============

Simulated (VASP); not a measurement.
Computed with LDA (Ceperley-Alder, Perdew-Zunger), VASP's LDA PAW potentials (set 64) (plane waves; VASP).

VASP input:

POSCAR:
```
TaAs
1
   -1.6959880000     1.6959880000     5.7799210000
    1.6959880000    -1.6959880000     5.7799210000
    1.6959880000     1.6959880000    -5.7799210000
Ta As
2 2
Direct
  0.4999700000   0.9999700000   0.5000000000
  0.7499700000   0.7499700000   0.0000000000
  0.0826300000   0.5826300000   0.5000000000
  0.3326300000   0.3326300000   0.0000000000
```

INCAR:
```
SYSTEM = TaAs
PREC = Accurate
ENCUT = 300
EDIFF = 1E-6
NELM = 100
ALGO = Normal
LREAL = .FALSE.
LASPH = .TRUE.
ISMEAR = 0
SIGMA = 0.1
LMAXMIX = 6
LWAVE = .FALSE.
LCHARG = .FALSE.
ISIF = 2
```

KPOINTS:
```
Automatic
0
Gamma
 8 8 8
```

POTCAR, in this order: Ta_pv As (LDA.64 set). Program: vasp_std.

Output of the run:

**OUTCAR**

============

[Activity]
Word for word, set down all the lines above.

[Problem solution]
Simulated (VASP); not a measurement.
Computed with LDA (Ceperley-Alder, Perdew-Zunger), VASP's LDA PAW potentials (set 64) (plane waves; VASP).

VASP input:

POSCAR:
```
TaAs
1
   -1.6959880000     1.6959880000     5.7799210000
    1.6959880000    -1.6959880000     5.7799210000
    1.6959880000     1.6959880000    -5.7799210000
Ta As
2 2
Direct
  0.4999700000   0.9999700000   0.5000000000
  0.7499700000   0.7499700000   0.0000000000
  0.0826300000   0.5826300000   0.5000000000
  0.3326300000   0.3326300000   0.0000000000
```

INCAR:
```
SYSTEM = TaAs
PREC = Accurate
ENCUT = 300
EDIFF = 1E-6
NELM = 100
ALGO = Normal
LREAL = .FALSE.
LASPH = .TRUE.
ISMEAR = 0
SIGMA = 0.1
LMAXMIX = 6
LWAVE = .FALSE.
LCHARG = .FALSE.
ISIF = 2
```

KPOINTS:
```
Automatic
0
Gamma
 8 8 8
```

POTCAR, in this order: Ta_pv As (LDA.64 set). Program: vasp_std.

Output of the run:

**OUTCAR**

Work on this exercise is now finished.